- Work item -
Start with the first line of the records below. Output each line exactly, ending with the one that contains "## 7. Infrared spectrum with GFN2-xTB".

-------- Source information --------

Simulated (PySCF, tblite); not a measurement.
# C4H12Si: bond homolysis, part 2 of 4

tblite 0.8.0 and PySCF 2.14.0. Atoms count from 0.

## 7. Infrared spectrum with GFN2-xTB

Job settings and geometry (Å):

--------

- Response area -
Simulated (PySCF, tblite); not a measurement.
# C4H12Si: bond homolysis, part 2 of 4

tblite 0.8.0 and PySCF 2.14.0. Atoms count from 0.

## 7. Infrared spectrum with GFN2-xTB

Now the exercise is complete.